Reprint every line of the data, keeping each character intact.

- [RECORD SET]:
***

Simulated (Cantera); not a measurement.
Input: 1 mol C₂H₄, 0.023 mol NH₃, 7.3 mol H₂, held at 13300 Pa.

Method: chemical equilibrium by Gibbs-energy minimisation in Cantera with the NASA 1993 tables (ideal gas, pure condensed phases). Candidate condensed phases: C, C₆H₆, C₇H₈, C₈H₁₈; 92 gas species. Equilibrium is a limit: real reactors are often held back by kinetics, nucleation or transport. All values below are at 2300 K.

***

- [TASK OUTPUT]:
Simulated (Cantera); not a measurement.
Input: 1 mol C₂H₄, 0.023 mol NH₃, 7.3 mol H₂, held at 13300 Pa.

Method: chemical equilibrium by Gibbs-energy minimisation in Cantera with the NASA 1993 tables (ideal gas, pure condensed phases). Candidate condensed phases: C, C₆H₆, C₇H₈, C₈H₁₈; 92 gas species. Equilibrium is a limit: real reactors are often held back by kinetics, nucleation or transport. All values below are at 2300 K.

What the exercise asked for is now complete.